> _Work item_
Give back all the entries below. Omit none of them.

━━━━━━━━

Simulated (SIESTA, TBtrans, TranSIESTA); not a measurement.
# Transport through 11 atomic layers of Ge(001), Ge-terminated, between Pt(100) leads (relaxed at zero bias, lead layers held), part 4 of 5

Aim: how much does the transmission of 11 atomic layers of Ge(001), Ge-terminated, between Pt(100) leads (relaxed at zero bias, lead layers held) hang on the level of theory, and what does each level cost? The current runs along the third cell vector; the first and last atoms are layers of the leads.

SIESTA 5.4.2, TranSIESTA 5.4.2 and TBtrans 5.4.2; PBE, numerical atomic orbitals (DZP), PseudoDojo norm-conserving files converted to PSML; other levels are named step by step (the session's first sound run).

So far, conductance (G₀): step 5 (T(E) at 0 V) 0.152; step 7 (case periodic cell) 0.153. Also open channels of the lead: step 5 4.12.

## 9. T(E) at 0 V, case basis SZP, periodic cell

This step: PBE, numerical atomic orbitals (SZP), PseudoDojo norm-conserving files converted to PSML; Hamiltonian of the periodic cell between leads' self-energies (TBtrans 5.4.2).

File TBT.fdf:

━━━━━━━━

> _Reply_
Simulated (SIESTA, TBtrans, TranSIESTA); not a measurement.
# Transport through 11 atomic layers of Ge(001), Ge-terminated, between Pt(100) leads (relaxed at zero bias, lead layers held), part 4 of 5

Aim: how much does the transmission of 11 atomic layers of Ge(001), Ge-terminated, between Pt(100) leads (relaxed at zero bias, lead layers held) hang on the level of theory, and what does each level cost? The current runs along the third cell vector; the first and last atoms are layers of the leads.

SIESTA 5.4.2, TranSIESTA 5.4.2 and TBtrans 5.4.2; PBE, numerical atomic orbitals (DZP), PseudoDojo norm-conserving files converted to PSML; other levels are named step by step (the session's first sound run).

So far, conductance (G₀): step 5 (T(E) at 0 V) 0.152; step 7 (case periodic cell) 0.153. Also open channels of the lead: step 5 4.12.

## 9. T(E) at 0 V, case basis SZP, periodic cell

This step: PBE, numerical atomic orbitals (SZP), PseudoDojo norm-conserving files converted to PSML; Hamiltonian of the periodic cell between leads' self-energies (TBtrans 5.4.2).

File TBT.fdf:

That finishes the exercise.